Data supplied -
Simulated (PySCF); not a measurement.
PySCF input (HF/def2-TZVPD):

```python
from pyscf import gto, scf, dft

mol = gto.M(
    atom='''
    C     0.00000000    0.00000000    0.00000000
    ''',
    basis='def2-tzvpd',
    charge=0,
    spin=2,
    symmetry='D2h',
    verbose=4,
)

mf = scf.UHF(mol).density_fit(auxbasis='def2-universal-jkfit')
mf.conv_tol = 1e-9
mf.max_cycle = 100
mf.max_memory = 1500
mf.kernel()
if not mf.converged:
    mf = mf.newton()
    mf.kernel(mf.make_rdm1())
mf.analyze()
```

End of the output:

Task item - What is needed is a word-for-word copy of all the material.

Response box -
Simulated (PySCF); not a measurement.
PySCF input (HF/def2-TZVPD):

```python
from pyscf import gto, scf, dft

mol = gto.M(
    atom='''
    C     0.00000000    0.00000000    0.00000000
    ''',
    basis='def2-tzvpd',
    charge=0,
    spin=2,
    symmetry='D2h',
    verbose=4,
)

mf = scf.UHF(mol).density_fit(auxbasis='def2-universal-jkfit')
mf.conv_tol = 1e-9
mf.max_cycle = 100
mf.max_memory = 1500
mf.kernel()
if not mf.converged:
    mf = mf.newton()
    mf.kernel(mf.make_rdm1())
mf.analyze()
```

End of the output:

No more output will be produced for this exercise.